[REQUIREMENT] Copy every line of the material below exactly.

[GIVEN INFORMATION]
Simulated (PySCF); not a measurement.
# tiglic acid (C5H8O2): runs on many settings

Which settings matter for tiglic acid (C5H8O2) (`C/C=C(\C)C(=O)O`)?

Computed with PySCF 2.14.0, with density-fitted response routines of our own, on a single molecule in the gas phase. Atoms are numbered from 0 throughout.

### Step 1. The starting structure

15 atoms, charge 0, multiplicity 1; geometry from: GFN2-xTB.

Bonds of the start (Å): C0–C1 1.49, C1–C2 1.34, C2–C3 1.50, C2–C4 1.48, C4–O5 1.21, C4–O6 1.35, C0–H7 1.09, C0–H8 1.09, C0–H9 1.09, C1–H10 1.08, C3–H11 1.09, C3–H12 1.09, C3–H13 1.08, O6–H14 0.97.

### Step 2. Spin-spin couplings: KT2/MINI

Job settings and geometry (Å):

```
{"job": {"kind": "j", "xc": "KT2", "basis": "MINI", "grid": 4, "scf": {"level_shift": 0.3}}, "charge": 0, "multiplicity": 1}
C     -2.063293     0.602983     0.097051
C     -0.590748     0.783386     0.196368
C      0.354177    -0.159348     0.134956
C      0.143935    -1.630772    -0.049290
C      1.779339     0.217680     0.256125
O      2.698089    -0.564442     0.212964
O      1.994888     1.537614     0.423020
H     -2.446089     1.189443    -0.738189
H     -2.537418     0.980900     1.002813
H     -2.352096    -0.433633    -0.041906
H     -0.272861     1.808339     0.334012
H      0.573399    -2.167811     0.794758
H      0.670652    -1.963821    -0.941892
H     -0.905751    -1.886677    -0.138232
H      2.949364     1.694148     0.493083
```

[TASK RESPONSE]
Simulated (PySCF); not a measurement.
# tiglic acid (C5H8O2): runs on many settings

Which settings matter for tiglic acid (C5H8O2) (`C/C=C(\C)C(=O)O`)?

Computed with PySCF 2.14.0, with density-fitted response routines of our own, on a single molecule in the gas phase. Atoms are numbered from 0 throughout.

### Step 1. The starting structure

15 atoms, charge 0, multiplicity 1; geometry from: GFN2-xTB.

Bonds of the start (Å): C0–C1 1.49, C1–C2 1.34, C2–C3 1.50, C2–C4 1.48, C4–O5 1.21, C4–O6 1.35, C0–H7 1.09, C0–H8 1.09, C0–H9 1.09, C1–H10 1.08, C3–H11 1.09, C3–H12 1.09, C3–H13 1.08, O6–H14 0.97.

### Step 2. Spin-spin couplings: KT2/MINI

Job settings and geometry (Å):

```
{"job": {"kind": "j", "xc": "KT2", "basis": "MINI", "grid": 4, "scf": {"level_shift": 0.3}}, "charge": 0, "multiplicity": 1}
C     -2.063293     0.602983     0.097051
C     -0.590748     0.783386     0.196368
C      0.354177    -0.159348     0.134956
C      0.143935    -1.630772    -0.049290
C      1.779339     0.217680     0.256125
O      2.698089    -0.564442     0.212964
O      1.994888     1.537614     0.423020
H     -2.446089     1.189443    -0.738189
H     -2.537418     0.980900     1.002813
H     -2.352096    -0.433633    -0.041906
H     -0.272861     1.808339     0.334012
H      0.573399    -2.167811     0.794758
H      0.670652    -1.963821    -0.941892
H     -0.905751    -1.886677    -0.138232
H      2.949364     1.694148     0.493083
```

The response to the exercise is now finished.